- [Required action] Your task is to reproduce exactly the lines that run from the beginning of the data through the line where "Worked calculation: time-domain" appears.

**** Records shown ****

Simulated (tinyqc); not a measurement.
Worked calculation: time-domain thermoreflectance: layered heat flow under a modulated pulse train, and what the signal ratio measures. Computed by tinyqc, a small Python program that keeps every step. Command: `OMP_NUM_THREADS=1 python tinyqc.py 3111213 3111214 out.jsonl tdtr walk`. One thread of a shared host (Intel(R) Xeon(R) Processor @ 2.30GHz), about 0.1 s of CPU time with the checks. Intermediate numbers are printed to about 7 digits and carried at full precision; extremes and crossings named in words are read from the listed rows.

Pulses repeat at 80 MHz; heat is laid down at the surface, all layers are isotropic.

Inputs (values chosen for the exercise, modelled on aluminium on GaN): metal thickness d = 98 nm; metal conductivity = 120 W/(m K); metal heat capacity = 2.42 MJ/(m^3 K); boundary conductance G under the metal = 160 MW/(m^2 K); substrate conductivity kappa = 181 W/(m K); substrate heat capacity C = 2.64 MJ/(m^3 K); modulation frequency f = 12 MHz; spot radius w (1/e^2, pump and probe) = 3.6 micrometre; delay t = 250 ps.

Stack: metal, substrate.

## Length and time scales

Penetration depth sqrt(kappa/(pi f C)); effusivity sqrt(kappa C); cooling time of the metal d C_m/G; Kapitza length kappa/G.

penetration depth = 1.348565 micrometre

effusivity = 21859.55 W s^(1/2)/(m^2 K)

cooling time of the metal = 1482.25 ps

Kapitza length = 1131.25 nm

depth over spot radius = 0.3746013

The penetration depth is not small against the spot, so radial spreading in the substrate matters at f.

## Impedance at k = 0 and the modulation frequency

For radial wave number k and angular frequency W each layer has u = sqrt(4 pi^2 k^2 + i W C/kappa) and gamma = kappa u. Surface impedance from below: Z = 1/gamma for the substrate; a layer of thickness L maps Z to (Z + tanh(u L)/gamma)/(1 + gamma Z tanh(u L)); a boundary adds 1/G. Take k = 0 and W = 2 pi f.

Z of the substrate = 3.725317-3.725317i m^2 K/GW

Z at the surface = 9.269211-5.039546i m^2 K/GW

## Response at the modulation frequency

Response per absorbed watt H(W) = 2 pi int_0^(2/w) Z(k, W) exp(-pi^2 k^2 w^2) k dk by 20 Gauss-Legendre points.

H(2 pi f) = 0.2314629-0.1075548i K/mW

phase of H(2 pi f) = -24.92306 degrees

****

- [Exercise result]
Simulated (tinyqc); not a measurement.
Worked calculation: time-domain thermoreflectance: layered heat flow under a modulated pulse train, and what the signal ratio measures. Computed by tinyqc, a small Python program that keeps every step. Command: `OMP_NUM_THREADS=1 python tinyqc.py 3111213 3111214 out.jsonl tdtr walk`. One thread of a shared host (Intel(R) Xeon(R) Processor @ 2.30GHz), about 0.1 s of CPU time with the checks. Intermediate numbers are printed to about 7 digits and carried at full precision; extremes and crossings named in words are read from the listed rows.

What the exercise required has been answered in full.